_ _ _ _ _

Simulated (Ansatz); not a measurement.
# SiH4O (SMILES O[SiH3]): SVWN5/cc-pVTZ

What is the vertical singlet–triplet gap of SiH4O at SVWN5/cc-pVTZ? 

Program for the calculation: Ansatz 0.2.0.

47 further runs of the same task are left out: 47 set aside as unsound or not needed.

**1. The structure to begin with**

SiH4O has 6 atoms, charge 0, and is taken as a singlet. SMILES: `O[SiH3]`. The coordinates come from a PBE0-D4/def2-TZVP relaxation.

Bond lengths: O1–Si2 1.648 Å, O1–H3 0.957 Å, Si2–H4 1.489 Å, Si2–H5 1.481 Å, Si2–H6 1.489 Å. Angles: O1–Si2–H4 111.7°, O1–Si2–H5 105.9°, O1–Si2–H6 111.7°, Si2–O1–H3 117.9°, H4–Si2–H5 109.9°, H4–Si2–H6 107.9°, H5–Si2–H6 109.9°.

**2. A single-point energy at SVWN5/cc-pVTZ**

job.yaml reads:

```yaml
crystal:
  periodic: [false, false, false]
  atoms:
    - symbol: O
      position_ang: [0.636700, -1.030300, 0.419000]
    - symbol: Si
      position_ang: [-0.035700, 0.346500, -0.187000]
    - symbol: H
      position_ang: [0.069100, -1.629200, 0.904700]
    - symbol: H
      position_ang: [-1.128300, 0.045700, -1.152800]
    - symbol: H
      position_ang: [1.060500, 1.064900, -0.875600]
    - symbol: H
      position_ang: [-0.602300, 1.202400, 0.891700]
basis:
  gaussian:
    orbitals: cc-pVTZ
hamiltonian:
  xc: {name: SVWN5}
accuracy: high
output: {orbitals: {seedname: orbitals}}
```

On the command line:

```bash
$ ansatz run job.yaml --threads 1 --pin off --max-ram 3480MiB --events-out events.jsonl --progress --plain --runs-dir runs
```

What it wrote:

_ _ _ _ _

*Assignment*
Once you find the line containing "SiH4O has 6", stop: reproduce exactly that line and every line of the data before it, and nothing else.

*Task output*
Simulated (Ansatz); not a measurement.
# SiH4O (SMILES O[SiH3]): SVWN5/cc-pVTZ

What is the vertical singlet–triplet gap of SiH4O at SVWN5/cc-pVTZ? 

Program for the calculation: Ansatz 0.2.0.

47 further runs of the same task are left out: 47 set aside as unsound or not needed.

**1. The structure to begin with**

SiH4O has 6 atoms, charge 0, and is taken as a singlet. SMILES: `O[SiH3]`. The coordinates come from a PBE0-D4/def2-TZVP relaxation.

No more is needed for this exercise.